Records shown ->
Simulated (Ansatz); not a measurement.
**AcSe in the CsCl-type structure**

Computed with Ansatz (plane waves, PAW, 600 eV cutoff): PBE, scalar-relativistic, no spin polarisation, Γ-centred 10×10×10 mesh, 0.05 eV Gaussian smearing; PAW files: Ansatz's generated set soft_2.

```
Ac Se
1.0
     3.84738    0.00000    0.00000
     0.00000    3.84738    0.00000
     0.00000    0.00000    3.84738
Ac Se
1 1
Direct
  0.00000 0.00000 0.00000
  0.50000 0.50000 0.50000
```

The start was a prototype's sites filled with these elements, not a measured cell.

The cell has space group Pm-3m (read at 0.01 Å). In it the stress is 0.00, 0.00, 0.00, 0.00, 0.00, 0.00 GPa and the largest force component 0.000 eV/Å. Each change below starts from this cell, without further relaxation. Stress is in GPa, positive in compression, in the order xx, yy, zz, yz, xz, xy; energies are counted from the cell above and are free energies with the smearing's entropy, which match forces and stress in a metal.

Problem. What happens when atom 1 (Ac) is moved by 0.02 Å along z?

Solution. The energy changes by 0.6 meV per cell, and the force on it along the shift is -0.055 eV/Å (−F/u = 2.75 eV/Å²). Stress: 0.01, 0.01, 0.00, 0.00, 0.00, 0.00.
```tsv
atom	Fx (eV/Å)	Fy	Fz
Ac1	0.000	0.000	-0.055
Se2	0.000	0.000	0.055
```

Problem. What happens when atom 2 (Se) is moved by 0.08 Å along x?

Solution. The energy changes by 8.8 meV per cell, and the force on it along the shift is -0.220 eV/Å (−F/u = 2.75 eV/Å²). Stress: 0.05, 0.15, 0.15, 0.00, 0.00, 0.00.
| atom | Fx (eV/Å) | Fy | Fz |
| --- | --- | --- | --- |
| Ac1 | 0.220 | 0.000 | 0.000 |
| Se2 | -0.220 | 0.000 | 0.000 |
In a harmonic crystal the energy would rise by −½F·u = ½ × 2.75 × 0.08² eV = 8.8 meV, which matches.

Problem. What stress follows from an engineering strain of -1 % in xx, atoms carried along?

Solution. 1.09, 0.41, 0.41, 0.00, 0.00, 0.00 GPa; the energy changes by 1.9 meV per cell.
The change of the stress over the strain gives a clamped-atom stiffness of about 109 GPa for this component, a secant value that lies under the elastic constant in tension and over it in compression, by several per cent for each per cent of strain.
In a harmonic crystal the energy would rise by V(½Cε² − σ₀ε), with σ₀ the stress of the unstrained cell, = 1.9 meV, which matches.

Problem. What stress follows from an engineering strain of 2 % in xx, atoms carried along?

Brief ->
Among the lines above, find the one with "Solution. 1.09, 0.41, 0.41, 0.00, 0.00, 0.00" and the one with "In a harmonic crystal the energy would rise by V(½Cε²". Quote both and everything between them, exactly.

Written answer ->
Solution. 1.09, 0.41, 0.41, 0.00, 0.00, 0.00 GPa; the energy changes by 1.9 meV per cell.
The change of the stress over the strain gives a clamped-atom stiffness of about 109 GPa for this component, a secant value that lies under the elastic constant in tension and over it in compression, by several per cent for each per cent of strain.
In a harmonic crystal the energy would rise by V(½Cε² − σ₀ε), with σ₀ the stress of the unstrained cell, = 1.9 meV, which matches.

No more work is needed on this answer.